*Data*.
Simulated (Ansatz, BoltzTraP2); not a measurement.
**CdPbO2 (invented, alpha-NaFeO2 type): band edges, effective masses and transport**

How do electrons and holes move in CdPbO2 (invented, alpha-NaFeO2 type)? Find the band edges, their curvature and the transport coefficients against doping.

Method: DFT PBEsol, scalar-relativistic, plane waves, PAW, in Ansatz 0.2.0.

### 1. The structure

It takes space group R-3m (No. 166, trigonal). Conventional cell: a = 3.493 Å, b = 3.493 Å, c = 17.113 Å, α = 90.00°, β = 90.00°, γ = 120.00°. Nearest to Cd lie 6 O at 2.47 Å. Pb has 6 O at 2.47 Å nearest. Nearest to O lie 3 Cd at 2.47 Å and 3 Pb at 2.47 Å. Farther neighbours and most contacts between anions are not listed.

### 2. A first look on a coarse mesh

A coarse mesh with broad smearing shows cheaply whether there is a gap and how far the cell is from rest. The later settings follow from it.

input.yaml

*Activity*. Write out the entries above word for word.

*Written solution*.
Simulated (Ansatz, BoltzTraP2); not a measurement.
**CdPbO2 (invented, alpha-NaFeO2 type): band edges, effective masses and transport**

How do electrons and holes move in CdPbO2 (invented, alpha-NaFeO2 type)? Find the band edges, their curvature and the transport coefficients against doping.

Method: DFT PBEsol, scalar-relativistic, plane waves, PAW, in Ansatz 0.2.0.

### 1. The structure

It takes space group R-3m (No. 166, trigonal). Conventional cell: a = 3.493 Å, b = 3.493 Å, c = 17.113 Å, α = 90.00°, β = 90.00°, γ = 120.00°. Nearest to Cd lie 6 O at 2.47 Å. Pb has 6 O at 2.47 Å nearest. Nearest to O lie 3 Cd at 2.47 Å and 3 Pb at 2.47 Å. Farther neighbours and most contacts between anions are not listed.

### 2. A first look on a coarse mesh

A coarse mesh with broad smearing shows cheaply whether there is a gap and how far the cell is from rest. The later settings follow from it.

input.yaml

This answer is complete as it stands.